━━━ SOURCE MATERIAL

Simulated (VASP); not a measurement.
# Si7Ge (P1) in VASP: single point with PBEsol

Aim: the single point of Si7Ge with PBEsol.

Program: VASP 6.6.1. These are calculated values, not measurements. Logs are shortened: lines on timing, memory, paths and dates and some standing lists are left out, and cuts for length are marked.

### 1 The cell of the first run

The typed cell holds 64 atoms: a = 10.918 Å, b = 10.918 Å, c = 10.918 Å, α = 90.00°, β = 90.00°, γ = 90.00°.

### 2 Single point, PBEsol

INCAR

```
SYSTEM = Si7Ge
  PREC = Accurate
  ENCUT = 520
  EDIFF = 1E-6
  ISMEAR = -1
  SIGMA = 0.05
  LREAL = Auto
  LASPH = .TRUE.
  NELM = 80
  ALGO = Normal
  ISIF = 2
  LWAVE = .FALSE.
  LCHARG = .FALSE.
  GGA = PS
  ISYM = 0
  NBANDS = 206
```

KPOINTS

━━━━━━

● **BRIEF**:
Print the data in full, with each line exactly as given.

● **EXPECTED ANSWER**:
Simulated (VASP); not a measurement.
# Si7Ge (P1) in VASP: single point with PBEsol

Aim: the single point of Si7Ge with PBEsol.

Program: VASP 6.6.1. These are calculated values, not measurements. Logs are shortened: lines on timing, memory, paths and dates and some standing lists are left out, and cuts for length are marked.

### 1 The cell of the first run

The typed cell holds 64 atoms: a = 10.918 Å, b = 10.918 Å, c = 10.918 Å, α = 90.00°, β = 90.00°, γ = 90.00°.

### 2 Single point, PBEsol

INCAR

```
SYSTEM = Si7Ge
  PREC = Accurate
  ENCUT = 520
  EDIFF = 1E-6
  ISMEAR = -1
  SIGMA = 0.05
  LREAL = Auto
  LASPH = .TRUE.
  NELM = 80
  ALGO = Normal
  ISIF = 2
  LWAVE = .FALSE.
  LCHARG = .FALSE.
  GGA = PS
  ISYM = 0
  NBANDS = 206
```

KPOINTS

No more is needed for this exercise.